Exercise
Print the records below verbatim.

Study material

━━━━━━━━━━

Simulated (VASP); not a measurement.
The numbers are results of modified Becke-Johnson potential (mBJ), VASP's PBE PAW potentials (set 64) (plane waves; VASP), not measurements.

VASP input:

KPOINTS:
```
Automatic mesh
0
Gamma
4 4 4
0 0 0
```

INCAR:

━━━━━━━━━━

Exercise output
Simulated (VASP); not a measurement.
The numbers are results of modified Becke-Johnson potential (mBJ), VASP's PBE PAW potentials (set 64) (plane waves; VASP), not measurements.

VASP input:

KPOINTS:
```
Automatic mesh
0
Gamma
4 4 4
0 0 0
```

INCAR:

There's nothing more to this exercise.